*RECORD EXCERPTS*:
──────────────────────────────

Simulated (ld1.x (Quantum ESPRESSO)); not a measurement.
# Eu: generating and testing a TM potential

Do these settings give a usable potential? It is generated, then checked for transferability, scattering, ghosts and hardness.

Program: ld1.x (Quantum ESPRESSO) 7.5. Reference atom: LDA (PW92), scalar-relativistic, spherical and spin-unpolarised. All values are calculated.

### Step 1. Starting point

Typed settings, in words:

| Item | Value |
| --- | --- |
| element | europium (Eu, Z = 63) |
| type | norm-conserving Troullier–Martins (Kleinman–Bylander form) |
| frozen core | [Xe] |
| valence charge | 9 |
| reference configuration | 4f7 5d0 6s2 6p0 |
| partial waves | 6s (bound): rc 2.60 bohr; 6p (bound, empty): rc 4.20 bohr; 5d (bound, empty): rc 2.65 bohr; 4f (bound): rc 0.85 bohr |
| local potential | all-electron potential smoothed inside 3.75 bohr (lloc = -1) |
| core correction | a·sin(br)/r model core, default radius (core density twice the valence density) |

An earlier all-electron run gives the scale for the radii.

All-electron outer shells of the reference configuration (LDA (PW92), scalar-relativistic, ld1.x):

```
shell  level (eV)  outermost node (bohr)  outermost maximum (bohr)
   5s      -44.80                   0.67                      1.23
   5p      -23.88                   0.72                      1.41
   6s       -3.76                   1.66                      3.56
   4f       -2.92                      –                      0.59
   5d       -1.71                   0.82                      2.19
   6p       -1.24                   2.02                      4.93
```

──────────────────────────────

*WORK REQUEST*:
The records are to be repeated in full, exactly as they stand.

*PROBLEM SOLUTION*:
Simulated (ld1.x (Quantum ESPRESSO)); not a measurement.
# Eu: generating and testing a TM potential

Do these settings give a usable potential? It is generated, then checked for transferability, scattering, ghosts and hardness.

Program: ld1.x (Quantum ESPRESSO) 7.5. Reference atom: LDA (PW92), scalar-relativistic, spherical and spin-unpolarised. All values are calculated.

### Step 1. Starting point

Typed settings, in words:

| Item | Value |
| --- | --- |
| element | europium (Eu, Z = 63) |
| type | norm-conserving Troullier–Martins (Kleinman–Bylander form) |
| frozen core | [Xe] |
| valence charge | 9 |
| reference configuration | 4f7 5d0 6s2 6p0 |
| partial waves | 6s (bound): rc 2.60 bohr; 6p (bound, empty): rc 4.20 bohr; 5d (bound, empty): rc 2.65 bohr; 4f (bound): rc 0.85 bohr |
| local potential | all-electron potential smoothed inside 3.75 bohr (lloc = -1) |
| core correction | a·sin(br)/r model core, default radius (core density twice the valence density) |

An earlier all-electron run gives the scale for the radii.

All-electron outer shells of the reference configuration (LDA (PW92), scalar-relativistic, ld1.x):

```
shell  level (eV)  outermost node (bohr)  outermost maximum (bohr)
   5s      -44.80                   0.67                      1.23
   5p      -23.88                   0.72                      1.41
   6s       -3.76                   1.66                      3.56
   4f       -2.92                      –                      0.59
   5d       -1.71                   0.82                      2.19
   6p       -1.24                   2.02                      4.93
```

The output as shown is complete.